++++++
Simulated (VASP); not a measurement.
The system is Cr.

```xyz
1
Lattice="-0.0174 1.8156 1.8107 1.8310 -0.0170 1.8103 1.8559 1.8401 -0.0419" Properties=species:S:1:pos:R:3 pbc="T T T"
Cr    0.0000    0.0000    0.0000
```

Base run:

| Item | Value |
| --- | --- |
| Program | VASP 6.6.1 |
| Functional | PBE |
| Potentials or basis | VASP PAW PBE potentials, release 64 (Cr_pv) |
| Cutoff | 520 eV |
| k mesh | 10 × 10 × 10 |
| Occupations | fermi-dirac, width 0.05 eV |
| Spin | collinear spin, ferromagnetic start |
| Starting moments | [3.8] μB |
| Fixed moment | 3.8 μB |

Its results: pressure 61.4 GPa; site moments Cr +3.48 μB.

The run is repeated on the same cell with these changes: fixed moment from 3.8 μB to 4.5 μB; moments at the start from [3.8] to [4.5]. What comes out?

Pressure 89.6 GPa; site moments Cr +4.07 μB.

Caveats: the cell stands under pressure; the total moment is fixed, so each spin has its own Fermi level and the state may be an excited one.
++++++

## WORK ITEM
Type the entries out again so that they match exactly.

## RESPONSE BOX
Simulated (VASP); not a measurement.
The system is Cr.

```xyz
1
Lattice="-0.0174 1.8156 1.8107 1.8310 -0.0170 1.8103 1.8559 1.8401 -0.0419" Properties=species:S:1:pos:R:3 pbc="T T T"
Cr    0.0000    0.0000    0.0000
```

Base run:

| Item | Value |
| --- | --- |
| Program | VASP 6.6.1 |
| Functional | PBE |
| Potentials or basis | VASP PAW PBE potentials, release 64 (Cr_pv) |
| Cutoff | 520 eV |
| k mesh | 10 × 10 × 10 |
| Occupations | fermi-dirac, width 0.05 eV |
| Spin | collinear spin, ferromagnetic start |
| Starting moments | [3.8] μB |
| Fixed moment | 3.8 μB |

Its results: pressure 61.4 GPa; site moments Cr +3.48 μB.

The run is repeated on the same cell with these changes: fixed moment from 3.8 μB to 4.5 μB; moments at the start from [3.8] to [4.5]. What comes out?

Pressure 89.6 GPa; site moments Cr +4.07 μB.

Caveats: the cell stands under pressure; the total moment is fixed, so each spin has its own Fermi level and the state may be an excited one.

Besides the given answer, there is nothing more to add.